ENTRIES PROVIDED START

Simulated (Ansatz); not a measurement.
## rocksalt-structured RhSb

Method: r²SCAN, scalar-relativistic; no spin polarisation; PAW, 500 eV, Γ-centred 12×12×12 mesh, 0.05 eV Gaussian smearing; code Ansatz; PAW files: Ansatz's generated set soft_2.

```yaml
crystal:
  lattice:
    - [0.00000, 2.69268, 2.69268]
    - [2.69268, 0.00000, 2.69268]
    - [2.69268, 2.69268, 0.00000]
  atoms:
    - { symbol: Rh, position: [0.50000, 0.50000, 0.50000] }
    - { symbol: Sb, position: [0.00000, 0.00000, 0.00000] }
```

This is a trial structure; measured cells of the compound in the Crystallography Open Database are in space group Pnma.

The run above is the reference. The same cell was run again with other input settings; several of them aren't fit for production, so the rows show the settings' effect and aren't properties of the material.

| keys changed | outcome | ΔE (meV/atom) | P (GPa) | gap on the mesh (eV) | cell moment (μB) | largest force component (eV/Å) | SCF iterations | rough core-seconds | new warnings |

ENTRIES PROVIDED END

EXERCISE: In your reply, write out all of the material exactly as it was given.

RESPONSE BOX:
Simulated (Ansatz); not a measurement.
## rocksalt-structured RhSb

Method: r²SCAN, scalar-relativistic; no spin polarisation; PAW, 500 eV, Γ-centred 12×12×12 mesh, 0.05 eV Gaussian smearing; code Ansatz; PAW files: Ansatz's generated set soft_2.

```yaml
crystal:
  lattice:
    - [0.00000, 2.69268, 2.69268]
    - [2.69268, 0.00000, 2.69268]
    - [2.69268, 2.69268, 0.00000]
  atoms:
    - { symbol: Rh, position: [0.50000, 0.50000, 0.50000] }
    - { symbol: Sb, position: [0.00000, 0.00000, 0.00000] }
```

This is a trial structure; measured cells of the compound in the Crystallography Open Database are in space group Pnma.

The run above is the reference. The same cell was run again with other input settings; several of them aren't fit for production, so the rows show the settings' effect and aren't properties of the material.

| keys changed | outcome | ΔE (meV/atom) | P (GPa) | gap on the mesh (eV) | cell moment (μB) | largest force component (eV/Å) | SCF iterations | rough core-seconds | new warnings |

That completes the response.